Data supplied —
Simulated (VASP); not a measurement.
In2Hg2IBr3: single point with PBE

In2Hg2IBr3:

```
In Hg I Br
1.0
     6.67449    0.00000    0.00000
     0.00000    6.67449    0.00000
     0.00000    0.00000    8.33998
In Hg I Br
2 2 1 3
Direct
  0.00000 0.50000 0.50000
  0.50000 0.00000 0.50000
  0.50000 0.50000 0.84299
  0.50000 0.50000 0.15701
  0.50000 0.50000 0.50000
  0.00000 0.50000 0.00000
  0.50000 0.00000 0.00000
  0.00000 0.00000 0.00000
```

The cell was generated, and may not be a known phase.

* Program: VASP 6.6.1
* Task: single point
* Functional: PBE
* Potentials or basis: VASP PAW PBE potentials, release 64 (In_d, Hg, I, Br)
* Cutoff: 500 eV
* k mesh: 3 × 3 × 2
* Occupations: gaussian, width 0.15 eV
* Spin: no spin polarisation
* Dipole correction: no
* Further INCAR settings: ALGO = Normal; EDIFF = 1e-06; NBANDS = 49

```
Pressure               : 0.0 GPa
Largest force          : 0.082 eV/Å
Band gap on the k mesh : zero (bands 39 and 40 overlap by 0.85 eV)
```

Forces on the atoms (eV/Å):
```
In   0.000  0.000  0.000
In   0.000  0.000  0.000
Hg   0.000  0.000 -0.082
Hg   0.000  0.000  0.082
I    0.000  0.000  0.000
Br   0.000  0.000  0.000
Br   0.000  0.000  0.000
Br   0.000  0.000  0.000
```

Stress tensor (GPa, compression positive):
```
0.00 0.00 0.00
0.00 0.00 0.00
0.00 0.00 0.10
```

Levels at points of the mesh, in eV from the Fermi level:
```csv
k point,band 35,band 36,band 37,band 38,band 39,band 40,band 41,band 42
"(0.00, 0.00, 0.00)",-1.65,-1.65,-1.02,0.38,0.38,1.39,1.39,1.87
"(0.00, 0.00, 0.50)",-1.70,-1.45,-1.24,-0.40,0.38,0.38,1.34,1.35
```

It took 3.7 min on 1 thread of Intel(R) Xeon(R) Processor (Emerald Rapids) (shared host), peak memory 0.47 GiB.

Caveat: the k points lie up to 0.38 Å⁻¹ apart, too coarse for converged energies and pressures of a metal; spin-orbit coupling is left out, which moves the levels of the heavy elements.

Work task — Starting with the line that holds "(In_d, Hg, I, Br)" and ending with the line that holds "Dipole correction: no", retype every line in the data above exactly, and nothing else.

Response box —
* Potentials or basis: VASP PAW PBE potentials, release 64 (In_d, Hg, I, Br)
* Cutoff: 500 eV
* k mesh: 3 × 3 × 2
* Occupations: gaussian, width 0.15 eV
* Spin: no spin polarisation
* Dipole correction: no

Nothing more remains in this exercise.